- [Work order] Using the records below, transcribe word for word the stretch from the line that contains "The Kohn–Sham gap" through the line that contains "The start of", both end lines included, and nothing else.

---------------

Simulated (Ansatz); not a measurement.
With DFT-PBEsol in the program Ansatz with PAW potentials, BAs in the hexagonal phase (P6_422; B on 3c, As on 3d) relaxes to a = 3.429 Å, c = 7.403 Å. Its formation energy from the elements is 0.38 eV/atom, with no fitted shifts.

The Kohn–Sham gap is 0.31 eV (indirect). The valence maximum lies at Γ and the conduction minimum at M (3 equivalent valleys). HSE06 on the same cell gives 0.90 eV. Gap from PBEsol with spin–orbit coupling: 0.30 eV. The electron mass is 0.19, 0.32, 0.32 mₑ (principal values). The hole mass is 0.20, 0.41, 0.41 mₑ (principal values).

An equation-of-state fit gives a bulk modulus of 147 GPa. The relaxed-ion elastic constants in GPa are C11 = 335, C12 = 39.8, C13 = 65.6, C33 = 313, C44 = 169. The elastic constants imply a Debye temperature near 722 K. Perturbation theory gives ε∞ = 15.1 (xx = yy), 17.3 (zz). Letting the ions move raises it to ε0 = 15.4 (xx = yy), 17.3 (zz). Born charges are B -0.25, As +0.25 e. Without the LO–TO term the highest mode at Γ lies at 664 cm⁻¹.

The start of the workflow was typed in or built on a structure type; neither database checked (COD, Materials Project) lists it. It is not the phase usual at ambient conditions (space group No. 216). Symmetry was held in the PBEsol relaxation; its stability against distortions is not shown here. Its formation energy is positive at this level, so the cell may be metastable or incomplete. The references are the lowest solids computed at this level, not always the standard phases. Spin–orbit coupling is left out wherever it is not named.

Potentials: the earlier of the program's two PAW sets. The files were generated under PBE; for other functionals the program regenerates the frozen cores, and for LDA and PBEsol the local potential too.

---------------

- [Written reply]
The Kohn–Sham gap is 0.31 eV (indirect). The valence maximum lies at Γ and the conduction minimum at M (3 equivalent valleys). HSE06 on the same cell gives 0.90 eV. Gap from PBEsol with spin–orbit coupling: 0.30 eV. The electron mass is 0.19, 0.32, 0.32 mₑ (principal values). The hole mass is 0.20, 0.41, 0.41 mₑ (principal values).

An equation-of-state fit gives a bulk modulus of 147 GPa. The relaxed-ion elastic constants in GPa are C11 = 335, C12 = 39.8, C13 = 65.6, C33 = 313, C44 = 169. The elastic constants imply a Debye temperature near 722 K. Perturbation theory gives ε∞ = 15.1 (xx = yy), 17.3 (zz). Letting the ions move raises it to ε0 = 15.4 (xx = yy), 17.3 (zz). Born charges are B -0.25, As +0.25 e. Without the LO–TO term the highest mode at Γ lies at 664 cm⁻¹.

The start of the workflow was typed in or built on a structure type; neither database checked (COD, Materials Project) lists it. It is not the phase usual at ambient conditions (space group No. 216). Symmetry was held in the PBEsol relaxation; its stability against distortions is not shown here. Its formation energy is positive at this level, so the cell may be metastable or incomplete. The references are the lowest solids computed at this level, not always the standard phases. Spin–orbit coupling is left out wherever it is not named.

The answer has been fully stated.